ENTRIES PROVIDED START
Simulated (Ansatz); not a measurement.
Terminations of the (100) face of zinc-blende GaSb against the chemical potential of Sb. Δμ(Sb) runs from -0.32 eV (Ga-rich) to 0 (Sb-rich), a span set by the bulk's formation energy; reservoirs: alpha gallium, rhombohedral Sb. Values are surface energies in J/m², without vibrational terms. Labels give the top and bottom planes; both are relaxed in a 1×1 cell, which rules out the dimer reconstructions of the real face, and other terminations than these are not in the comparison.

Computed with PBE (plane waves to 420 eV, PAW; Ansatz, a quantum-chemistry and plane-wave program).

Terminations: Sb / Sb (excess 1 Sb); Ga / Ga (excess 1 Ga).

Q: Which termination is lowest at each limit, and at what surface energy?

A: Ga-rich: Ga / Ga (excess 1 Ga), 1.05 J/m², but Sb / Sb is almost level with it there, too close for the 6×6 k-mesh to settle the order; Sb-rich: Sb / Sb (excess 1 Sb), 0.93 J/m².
ENTRIES PROVIDED END

▶ _BRIEF_:
Between the first line of the entries above and the line with "Q: Which termination", both included, copy every line exactly and nothing outside that range.

▶ _EXERCISE ANSWER_:
Simulated (Ansatz); not a measurement.
Terminations of the (100) face of zinc-blende GaSb against the chemical potential of Sb. Δμ(Sb) runs from -0.32 eV (Ga-rich) to 0 (Sb-rich), a span set by the bulk's formation energy; reservoirs: alpha gallium, rhombohedral Sb. Values are surface energies in J/m², without vibrational terms. Labels give the top and bottom planes; both are relaxed in a 1×1 cell, which rules out the dimer reconstructions of the real face, and other terminations than these are not in the comparison.

Computed with PBE (plane waves to 420 eV, PAW; Ansatz, a quantum-chemistry and plane-wave program).

Terminations: Sb / Sb (excess 1 Sb); Ga / Ga (excess 1 Ga).

Q: Which termination is lowest at each limit, and at what surface energy?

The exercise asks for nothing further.